WORK REQUEST:
Begin at the top of the records and copy each line exactly. The line containing "All runs of" is the last one to include.

-----
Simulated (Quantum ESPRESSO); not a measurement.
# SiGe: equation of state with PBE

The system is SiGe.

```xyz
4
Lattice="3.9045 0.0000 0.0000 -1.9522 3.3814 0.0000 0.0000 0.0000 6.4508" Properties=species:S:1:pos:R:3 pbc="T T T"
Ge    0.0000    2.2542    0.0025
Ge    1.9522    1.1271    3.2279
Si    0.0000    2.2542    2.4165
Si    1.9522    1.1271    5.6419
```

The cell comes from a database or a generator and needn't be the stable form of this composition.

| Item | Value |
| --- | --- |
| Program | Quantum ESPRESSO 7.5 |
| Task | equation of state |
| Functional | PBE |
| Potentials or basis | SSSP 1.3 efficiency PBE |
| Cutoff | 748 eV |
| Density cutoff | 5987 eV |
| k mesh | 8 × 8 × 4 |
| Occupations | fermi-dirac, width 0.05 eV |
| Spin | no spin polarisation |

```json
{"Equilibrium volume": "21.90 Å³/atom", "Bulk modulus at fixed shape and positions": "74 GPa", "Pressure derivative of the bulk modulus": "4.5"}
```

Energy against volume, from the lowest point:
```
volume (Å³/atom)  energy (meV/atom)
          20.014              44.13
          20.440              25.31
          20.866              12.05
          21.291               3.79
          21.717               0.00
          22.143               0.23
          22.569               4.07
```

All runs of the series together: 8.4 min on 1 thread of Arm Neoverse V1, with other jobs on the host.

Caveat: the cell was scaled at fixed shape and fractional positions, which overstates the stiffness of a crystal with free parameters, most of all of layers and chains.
-----

TASK SOLUTION:
Simulated (Quantum ESPRESSO); not a measurement.
# SiGe: equation of state with PBE

The system is SiGe.

```xyz
4
Lattice="3.9045 0.0000 0.0000 -1.9522 3.3814 0.0000 0.0000 0.0000 6.4508" Properties=species:S:1:pos:R:3 pbc="T T T"
Ge    0.0000    2.2542    0.0025
Ge    1.9522    1.1271    3.2279
Si    0.0000    2.2542    2.4165
Si    1.9522    1.1271    5.6419
```

The cell comes from a database or a generator and needn't be the stable form of this composition.

| Item | Value |
| --- | --- |
| Program | Quantum ESPRESSO 7.5 |
| Task | equation of state |
| Functional | PBE |
| Potentials or basis | SSSP 1.3 efficiency PBE |
| Cutoff | 748 eV |
| Density cutoff | 5987 eV |
| k mesh | 8 × 8 × 4 |
| Occupations | fermi-dirac, width 0.05 eV |
| Spin | no spin polarisation |

```json
{"Equilibrium volume": "21.90 Å³/atom", "Bulk modulus at fixed shape and positions": "74 GPa", "Pressure derivative of the bulk modulus": "4.5"}
```

Energy against volume, from the lowest point:
```
volume (Å³/atom)  energy (meV/atom)
          20.014              44.13
          20.440              25.31
          20.866              12.05
          21.291               3.79
          21.717               0.00
          22.143               0.23
          22.569               4.07
```

All runs of the series together: 8.4 min on 1 thread of Arm Neoverse V1, with other jobs on the host.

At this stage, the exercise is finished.